WORK TASK:
Give back the whole listing exactly as shown.

DATASET CONTENT:

┌──

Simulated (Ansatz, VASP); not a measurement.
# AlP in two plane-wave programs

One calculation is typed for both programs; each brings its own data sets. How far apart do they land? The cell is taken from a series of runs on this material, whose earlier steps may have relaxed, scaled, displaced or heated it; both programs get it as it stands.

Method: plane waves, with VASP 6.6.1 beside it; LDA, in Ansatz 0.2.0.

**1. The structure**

└──

ANSWER AREA:
Simulated (Ansatz, VASP); not a measurement.
# AlP in two plane-wave programs

One calculation is typed for both programs; each brings its own data sets. How far apart do they land? The cell is taken from a series of runs on this material, whose earlier steps may have relaxed, scaled, displaced or heated it; both programs get it as it stands.

Method: plane waves, with VASP 6.6.1 beside it; LDA, in Ansatz 0.2.0.

**1. The structure**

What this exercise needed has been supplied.